> Action item
In your answer, reproduce exactly the lines from the beginning of the listing below through the one containing "Aim: the single point of Li2Pd with PBEsol.", and only those lines.

-- -- --

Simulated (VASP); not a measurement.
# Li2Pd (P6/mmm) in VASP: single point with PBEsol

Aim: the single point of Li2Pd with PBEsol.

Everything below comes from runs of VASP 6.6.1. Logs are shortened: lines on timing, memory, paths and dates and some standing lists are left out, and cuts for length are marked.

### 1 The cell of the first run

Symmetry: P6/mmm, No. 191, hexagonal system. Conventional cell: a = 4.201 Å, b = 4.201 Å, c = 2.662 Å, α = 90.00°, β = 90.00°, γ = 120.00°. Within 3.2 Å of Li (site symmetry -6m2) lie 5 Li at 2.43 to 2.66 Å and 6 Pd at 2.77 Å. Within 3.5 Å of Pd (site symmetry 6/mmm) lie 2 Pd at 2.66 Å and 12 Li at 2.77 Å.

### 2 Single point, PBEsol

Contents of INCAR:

-- -- --

> Written response
Simulated (VASP); not a measurement.
# Li2Pd (P6/mmm) in VASP: single point with PBEsol

Aim: the single point of Li2Pd with PBEsol.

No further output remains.